Required action: The records below hold a stretch from the line with "The spread over" through the line with "The starting cell"; return exactly those lines, ends included, and nothing more.

========

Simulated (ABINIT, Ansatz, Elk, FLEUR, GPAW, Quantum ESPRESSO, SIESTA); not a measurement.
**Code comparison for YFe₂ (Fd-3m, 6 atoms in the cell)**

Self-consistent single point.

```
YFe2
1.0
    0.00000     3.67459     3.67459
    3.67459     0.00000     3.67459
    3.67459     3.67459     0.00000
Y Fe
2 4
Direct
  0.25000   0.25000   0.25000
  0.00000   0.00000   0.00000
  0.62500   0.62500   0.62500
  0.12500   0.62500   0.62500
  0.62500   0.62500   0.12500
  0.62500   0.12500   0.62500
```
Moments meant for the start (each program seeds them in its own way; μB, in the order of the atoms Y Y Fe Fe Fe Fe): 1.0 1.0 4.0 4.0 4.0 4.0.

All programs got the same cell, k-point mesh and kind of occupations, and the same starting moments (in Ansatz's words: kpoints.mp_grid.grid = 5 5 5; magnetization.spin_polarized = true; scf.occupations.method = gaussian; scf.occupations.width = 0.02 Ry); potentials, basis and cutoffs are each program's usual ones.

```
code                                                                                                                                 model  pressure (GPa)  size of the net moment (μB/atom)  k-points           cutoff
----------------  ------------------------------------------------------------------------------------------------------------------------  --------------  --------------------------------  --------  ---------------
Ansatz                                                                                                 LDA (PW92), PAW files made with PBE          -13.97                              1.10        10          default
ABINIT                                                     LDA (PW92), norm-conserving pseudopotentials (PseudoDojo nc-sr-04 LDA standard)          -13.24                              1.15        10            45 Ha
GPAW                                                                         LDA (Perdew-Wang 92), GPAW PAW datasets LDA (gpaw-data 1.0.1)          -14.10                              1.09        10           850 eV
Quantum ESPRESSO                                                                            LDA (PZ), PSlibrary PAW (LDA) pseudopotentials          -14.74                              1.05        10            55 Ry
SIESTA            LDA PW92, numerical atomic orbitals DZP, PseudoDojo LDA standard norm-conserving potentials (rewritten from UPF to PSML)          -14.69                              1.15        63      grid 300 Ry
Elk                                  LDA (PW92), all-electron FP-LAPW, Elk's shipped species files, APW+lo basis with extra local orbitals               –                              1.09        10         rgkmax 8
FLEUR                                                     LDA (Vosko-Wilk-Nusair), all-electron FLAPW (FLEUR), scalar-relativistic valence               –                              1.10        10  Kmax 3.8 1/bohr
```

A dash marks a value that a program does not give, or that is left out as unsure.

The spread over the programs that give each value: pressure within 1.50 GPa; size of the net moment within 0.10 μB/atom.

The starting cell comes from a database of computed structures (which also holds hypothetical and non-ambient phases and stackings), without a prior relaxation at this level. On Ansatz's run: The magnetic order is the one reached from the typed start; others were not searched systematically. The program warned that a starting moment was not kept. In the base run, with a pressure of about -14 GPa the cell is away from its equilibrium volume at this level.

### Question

========

Task solution:
The spread over the programs that give each value: pressure within 1.50 GPa; size of the net moment within 0.10 μB/atom.

The starting cell comes from a database of computed structures (which also holds hypothetical and non-ambient phases and stackings), without a prior relaxation at this level. On Ansatz's run: The magnetic order is the one reached from the typed start; others were not searched systematically. The program warned that a starting moment was not kept. In the base run, with a pressure of about -14 GPa the cell is away from its equilibrium volume at this level.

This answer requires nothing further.